- **Record extracts**:
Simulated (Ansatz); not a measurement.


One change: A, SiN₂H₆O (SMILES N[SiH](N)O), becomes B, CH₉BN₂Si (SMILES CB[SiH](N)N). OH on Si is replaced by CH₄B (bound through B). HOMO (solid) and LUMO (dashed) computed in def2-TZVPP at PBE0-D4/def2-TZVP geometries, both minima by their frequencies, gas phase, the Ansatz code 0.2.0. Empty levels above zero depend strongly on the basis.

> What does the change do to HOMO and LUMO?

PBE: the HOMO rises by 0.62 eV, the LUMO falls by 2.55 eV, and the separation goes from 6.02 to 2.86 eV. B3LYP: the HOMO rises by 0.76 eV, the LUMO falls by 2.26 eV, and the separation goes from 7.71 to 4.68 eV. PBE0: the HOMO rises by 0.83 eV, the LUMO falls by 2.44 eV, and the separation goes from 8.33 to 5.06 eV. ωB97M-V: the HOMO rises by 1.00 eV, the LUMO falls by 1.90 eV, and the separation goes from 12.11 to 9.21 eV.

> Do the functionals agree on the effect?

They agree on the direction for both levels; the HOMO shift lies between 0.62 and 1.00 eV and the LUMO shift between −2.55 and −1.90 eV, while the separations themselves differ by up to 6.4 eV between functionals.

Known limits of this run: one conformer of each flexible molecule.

- **Brief**:
Since only part of the listing is wanted, copy exactly the lines from the one holding "HOMO and LUMO?" to the one holding "They agree on", both included.

- **Expected answer**:
> What does the change do to HOMO and LUMO?

PBE: the HOMO rises by 0.62 eV, the LUMO falls by 2.55 eV, and the separation goes from 6.02 to 2.86 eV. B3LYP: the HOMO rises by 0.76 eV, the LUMO falls by 2.26 eV, and the separation goes from 7.71 to 4.68 eV. PBE0: the HOMO rises by 0.83 eV, the LUMO falls by 2.44 eV, and the separation goes from 8.33 to 5.06 eV. ωB97M-V: the HOMO rises by 1.00 eV, the LUMO falls by 1.90 eV, and the separation goes from 12.11 to 9.21 eV.

> Do the functionals agree on the effect?

They agree on the direction for both levels; the HOMO shift lies between 0.62 and 1.00 eV and the LUMO shift between −2.55 and −1.90 eV, while the separations themselves differ by up to 6.4 eV between functionals.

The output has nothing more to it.